Each line from the opening of the records that follow to the line with "### 1 The structure to begin with" needs to be written out exactly. Add nothing.

........
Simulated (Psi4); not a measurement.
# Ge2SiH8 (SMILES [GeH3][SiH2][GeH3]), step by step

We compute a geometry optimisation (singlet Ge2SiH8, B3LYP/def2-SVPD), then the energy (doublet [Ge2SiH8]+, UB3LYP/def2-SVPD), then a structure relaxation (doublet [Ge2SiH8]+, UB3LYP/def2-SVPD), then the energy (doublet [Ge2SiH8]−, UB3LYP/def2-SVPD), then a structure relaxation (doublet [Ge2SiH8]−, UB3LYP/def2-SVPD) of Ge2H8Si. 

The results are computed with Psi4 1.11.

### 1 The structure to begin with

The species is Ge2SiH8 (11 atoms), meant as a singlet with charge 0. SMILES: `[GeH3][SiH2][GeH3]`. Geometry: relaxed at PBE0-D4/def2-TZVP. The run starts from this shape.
........

Task output:
Simulated (Psi4); not a measurement.
# Ge2SiH8 (SMILES [GeH3][SiH2][GeH3]), step by step

We compute a geometry optimisation (singlet Ge2SiH8, B3LYP/def2-SVPD), then the energy (doublet [Ge2SiH8]+, UB3LYP/def2-SVPD), then a structure relaxation (doublet [Ge2SiH8]+, UB3LYP/def2-SVPD), then the energy (doublet [Ge2SiH8]−, UB3LYP/def2-SVPD), then a structure relaxation (doublet [Ge2SiH8]−, UB3LYP/def2-SVPD) of Ge2H8Si. 

The results are computed with Psi4 1.11.

### 1 The structure to begin with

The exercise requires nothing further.